**Assignment:** What's needed is a full, exact retyping of the records.

====== Dataset entries ======
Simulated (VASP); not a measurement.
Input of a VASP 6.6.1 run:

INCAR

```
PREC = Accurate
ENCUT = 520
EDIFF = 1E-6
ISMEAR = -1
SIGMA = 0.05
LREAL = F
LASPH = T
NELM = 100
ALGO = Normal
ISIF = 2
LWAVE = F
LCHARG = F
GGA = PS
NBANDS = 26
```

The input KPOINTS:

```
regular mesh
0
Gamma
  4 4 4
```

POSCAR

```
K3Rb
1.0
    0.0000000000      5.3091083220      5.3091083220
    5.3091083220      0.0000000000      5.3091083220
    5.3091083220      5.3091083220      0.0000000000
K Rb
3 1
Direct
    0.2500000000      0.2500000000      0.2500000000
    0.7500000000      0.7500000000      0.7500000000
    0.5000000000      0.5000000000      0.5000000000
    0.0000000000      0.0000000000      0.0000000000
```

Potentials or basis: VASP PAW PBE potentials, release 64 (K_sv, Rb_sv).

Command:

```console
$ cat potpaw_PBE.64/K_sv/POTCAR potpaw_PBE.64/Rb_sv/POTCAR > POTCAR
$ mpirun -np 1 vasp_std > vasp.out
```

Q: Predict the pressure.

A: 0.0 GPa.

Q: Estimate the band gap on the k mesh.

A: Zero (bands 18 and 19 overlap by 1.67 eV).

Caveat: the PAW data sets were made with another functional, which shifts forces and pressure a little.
======

**Your solution:**
Simulated (VASP); not a measurement.
Input of a VASP 6.6.1 run:

INCAR

```
PREC = Accurate
ENCUT = 520
EDIFF = 1E-6
ISMEAR = -1
SIGMA = 0.05
LREAL = F
LASPH = T
NELM = 100
ALGO = Normal
ISIF = 2
LWAVE = F
LCHARG = F
GGA = PS
NBANDS = 26
```

The input KPOINTS:

```
regular mesh
0
Gamma
  4 4 4
```

POSCAR

```
K3Rb
1.0
    0.0000000000      5.3091083220      5.3091083220
    5.3091083220      0.0000000000      5.3091083220
    5.3091083220      5.3091083220      0.0000000000
K Rb
3 1
Direct
    0.2500000000      0.2500000000      0.2500000000
    0.7500000000      0.7500000000      0.7500000000
    0.5000000000      0.5000000000      0.5000000000
    0.0000000000      0.0000000000      0.0000000000
```

Potentials or basis: VASP PAW PBE potentials, release 64 (K_sv, Rb_sv).

Command:

```console
$ cat potpaw_PBE.64/K_sv/POTCAR potpaw_PBE.64/Rb_sv/POTCAR > POTCAR
$ mpirun -np 1 vasp_std > vasp.out
```

Q: Predict the pressure.

A: 0.0 GPa.

Q: Estimate the band gap on the k mesh.

A: Zero (bands 18 and 19 overlap by 1.67 eV).

Caveat: the PAW data sets were made with another functional, which shifts forces and pressure a little.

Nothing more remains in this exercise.